Data
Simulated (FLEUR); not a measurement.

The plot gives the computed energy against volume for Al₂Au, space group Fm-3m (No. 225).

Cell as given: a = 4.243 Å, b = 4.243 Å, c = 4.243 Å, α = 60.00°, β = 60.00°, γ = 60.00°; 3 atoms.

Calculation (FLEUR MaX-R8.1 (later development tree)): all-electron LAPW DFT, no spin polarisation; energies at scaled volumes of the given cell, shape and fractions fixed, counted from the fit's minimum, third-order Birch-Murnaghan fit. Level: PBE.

Exercise
An exact transcription of every record above is required.

Response area
Simulated (FLEUR); not a measurement.

The plot gives the computed energy against volume for Al₂Au, space group Fm-3m (No. 225).

Cell as given: a = 4.243 Å, b = 4.243 Å, c = 4.243 Å, α = 60.00°, β = 60.00°, γ = 60.00°; 3 atoms.

Calculation (FLEUR MaX-R8.1 (later development tree)): all-electron LAPW DFT, no spin polarisation; energies at scaled volumes of the given cell, shape and fractions fixed, counted from the fit's minimum, third-order Birch-Murnaghan fit. Level: PBE.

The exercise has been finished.